*WORK TASK*. Only the lines from the first line of the material below to the line containing "Aim: relax a", inclusive, should be copied, each exactly as written.

*EXTRACTED INFORMATION*.
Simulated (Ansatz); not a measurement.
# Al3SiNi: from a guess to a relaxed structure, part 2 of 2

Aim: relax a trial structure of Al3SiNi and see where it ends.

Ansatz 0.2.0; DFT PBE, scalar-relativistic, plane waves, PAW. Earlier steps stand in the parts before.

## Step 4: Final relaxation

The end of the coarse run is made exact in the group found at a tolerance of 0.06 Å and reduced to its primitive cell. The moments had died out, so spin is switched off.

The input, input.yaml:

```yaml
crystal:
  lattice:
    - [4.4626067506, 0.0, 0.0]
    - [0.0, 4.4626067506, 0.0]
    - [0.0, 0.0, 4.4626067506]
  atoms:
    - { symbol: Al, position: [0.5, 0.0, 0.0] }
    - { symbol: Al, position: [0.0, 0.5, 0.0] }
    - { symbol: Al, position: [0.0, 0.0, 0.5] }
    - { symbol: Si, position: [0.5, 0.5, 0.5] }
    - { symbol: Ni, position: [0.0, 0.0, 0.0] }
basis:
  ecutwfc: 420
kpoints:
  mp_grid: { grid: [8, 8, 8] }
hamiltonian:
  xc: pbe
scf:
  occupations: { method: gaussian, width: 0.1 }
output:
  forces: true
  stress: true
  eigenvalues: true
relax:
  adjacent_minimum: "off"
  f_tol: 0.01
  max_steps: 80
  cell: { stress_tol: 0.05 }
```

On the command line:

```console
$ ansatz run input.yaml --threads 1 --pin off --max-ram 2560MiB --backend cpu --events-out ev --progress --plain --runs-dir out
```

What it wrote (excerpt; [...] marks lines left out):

*ANSWER BOX*.
Simulated (Ansatz); not a measurement.
# Al3SiNi: from a guess to a relaxed structure, part 2 of 2

Aim: relax a trial structure of Al3SiNi and see where it ends.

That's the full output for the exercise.